((
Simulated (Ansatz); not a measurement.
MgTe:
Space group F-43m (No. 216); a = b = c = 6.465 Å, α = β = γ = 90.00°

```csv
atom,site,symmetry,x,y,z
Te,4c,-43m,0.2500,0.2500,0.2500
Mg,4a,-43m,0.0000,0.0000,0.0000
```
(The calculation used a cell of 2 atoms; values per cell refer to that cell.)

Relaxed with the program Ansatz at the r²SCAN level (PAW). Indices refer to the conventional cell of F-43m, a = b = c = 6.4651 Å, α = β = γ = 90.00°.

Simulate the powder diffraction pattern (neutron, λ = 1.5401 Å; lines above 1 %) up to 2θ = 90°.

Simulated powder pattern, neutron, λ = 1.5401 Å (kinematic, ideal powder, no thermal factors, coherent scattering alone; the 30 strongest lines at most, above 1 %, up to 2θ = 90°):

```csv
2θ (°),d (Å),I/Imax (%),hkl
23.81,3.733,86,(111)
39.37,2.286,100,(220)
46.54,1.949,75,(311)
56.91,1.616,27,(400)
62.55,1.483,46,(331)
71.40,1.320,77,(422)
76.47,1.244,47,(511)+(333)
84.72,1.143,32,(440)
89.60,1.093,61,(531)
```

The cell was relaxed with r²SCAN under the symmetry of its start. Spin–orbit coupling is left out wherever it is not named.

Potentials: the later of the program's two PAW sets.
))

■ **Work item**
Each line from the top of the records down to the one with "The cell was" must be retyped exactly; include both ends and nothing else.

■ **Task solution**
Simulated (Ansatz); not a measurement.
MgTe:
Space group F-43m (No. 216); a = b = c = 6.465 Å, α = β = γ = 90.00°

```csv
atom,site,symmetry,x,y,z
Te,4c,-43m,0.2500,0.2500,0.2500
Mg,4a,-43m,0.0000,0.0000,0.0000
```
(The calculation used a cell of 2 atoms; values per cell refer to that cell.)

Relaxed with the program Ansatz at the r²SCAN level (PAW). Indices refer to the conventional cell of F-43m, a = b = c = 6.4651 Å, α = β = γ = 90.00°.

Simulate the powder diffraction pattern (neutron, λ = 1.5401 Å; lines above 1 %) up to 2θ = 90°.

Simulated powder pattern, neutron, λ = 1.5401 Å (kinematic, ideal powder, no thermal factors, coherent scattering alone; the 30 strongest lines at most, above 1 %, up to 2θ = 90°):

```csv
2θ (°),d (Å),I/Imax (%),hkl
23.81,3.733,86,(111)
39.37,2.286,100,(220)
46.54,1.949,75,(311)
56.91,1.616,27,(400)
62.55,1.483,46,(331)
71.40,1.320,77,(422)
76.47,1.244,47,(511)+(333)
84.72,1.143,32,(440)
89.60,1.093,61,(531)
```

The cell was relaxed with r²SCAN under the symmetry of its start. Spin–orbit coupling is left out wherever it is not named.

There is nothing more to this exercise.